[Given entries]
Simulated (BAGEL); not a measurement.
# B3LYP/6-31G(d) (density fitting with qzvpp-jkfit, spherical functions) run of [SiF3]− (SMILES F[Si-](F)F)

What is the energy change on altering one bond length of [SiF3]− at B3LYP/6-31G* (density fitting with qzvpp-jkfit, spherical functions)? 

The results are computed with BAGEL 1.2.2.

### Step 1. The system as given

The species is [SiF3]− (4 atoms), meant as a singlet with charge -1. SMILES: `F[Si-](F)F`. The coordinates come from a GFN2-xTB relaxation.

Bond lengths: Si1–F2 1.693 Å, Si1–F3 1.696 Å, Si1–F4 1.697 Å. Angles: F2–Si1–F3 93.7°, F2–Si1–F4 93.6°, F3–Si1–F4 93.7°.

[Activity]
Please make an exact copy of each record.

[Your response]
Simulated (BAGEL); not a measurement.
# B3LYP/6-31G(d) (density fitting with qzvpp-jkfit, spherical functions) run of [SiF3]− (SMILES F[Si-](F)F)

What is the energy change on altering one bond length of [SiF3]− at B3LYP/6-31G* (density fitting with qzvpp-jkfit, spherical functions)? 

The results are computed with BAGEL 1.2.2.

### Step 1. The system as given

The species is [SiF3]− (4 atoms), meant as a singlet with charge -1. SMILES: `F[Si-](F)F`. The coordinates come from a GFN2-xTB relaxation.

Bond lengths: Si1–F2 1.693 Å, Si1–F3 1.696 Å, Si1–F4 1.697 Å. Angles: F2–Si1–F3 93.7°, F2–Si1–F4 93.6°, F3–Si1–F4 93.7°.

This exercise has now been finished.